◆ Work order ◆
An identical transcription of the records is required.

◆ Extracted information ◆
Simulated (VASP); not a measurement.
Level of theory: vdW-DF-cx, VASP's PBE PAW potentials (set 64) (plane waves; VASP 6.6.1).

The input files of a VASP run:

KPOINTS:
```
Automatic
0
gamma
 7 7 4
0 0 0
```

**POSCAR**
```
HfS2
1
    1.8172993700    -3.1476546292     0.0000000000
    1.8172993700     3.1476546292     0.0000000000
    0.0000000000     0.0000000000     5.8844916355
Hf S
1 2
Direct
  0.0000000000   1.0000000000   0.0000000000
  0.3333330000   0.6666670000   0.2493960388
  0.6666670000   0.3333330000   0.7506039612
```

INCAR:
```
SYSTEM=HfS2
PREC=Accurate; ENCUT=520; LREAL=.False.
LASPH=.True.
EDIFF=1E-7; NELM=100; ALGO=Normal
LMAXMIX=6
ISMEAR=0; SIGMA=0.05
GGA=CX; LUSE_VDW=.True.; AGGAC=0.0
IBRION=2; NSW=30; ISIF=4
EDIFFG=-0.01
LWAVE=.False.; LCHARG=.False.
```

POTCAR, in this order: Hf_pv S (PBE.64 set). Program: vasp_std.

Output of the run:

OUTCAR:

◆ Your solution ◆
Simulated (VASP); not a measurement.
Level of theory: vdW-DF-cx, VASP's PBE PAW potentials (set 64) (plane waves; VASP 6.6.1).

The input files of a VASP run:

KPOINTS:
```
Automatic
0
gamma
 7 7 4
0 0 0
```

**POSCAR**
```
HfS2
1
    1.8172993700    -3.1476546292     0.0000000000
    1.8172993700     3.1476546292     0.0000000000
    0.0000000000     0.0000000000     5.8844916355
Hf S
1 2
Direct
  0.0000000000   1.0000000000   0.0000000000
  0.3333330000   0.6666670000   0.2493960388
  0.6666670000   0.3333330000   0.7506039612
```

INCAR:
```
SYSTEM=HfS2
PREC=Accurate; ENCUT=520; LREAL=.False.
LASPH=.True.
EDIFF=1E-7; NELM=100; ALGO=Normal
LMAXMIX=6
ISMEAR=0; SIGMA=0.05
GGA=CX; LUSE_VDW=.True.; AGGAC=0.0
IBRION=2; NSW=30; ISIF=4
EDIFFG=-0.01
LWAVE=.False.; LCHARG=.False.
```

POTCAR, in this order: Hf_pv S (PBE.64 set). Program: vasp_std.

Output of the run:

OUTCAR:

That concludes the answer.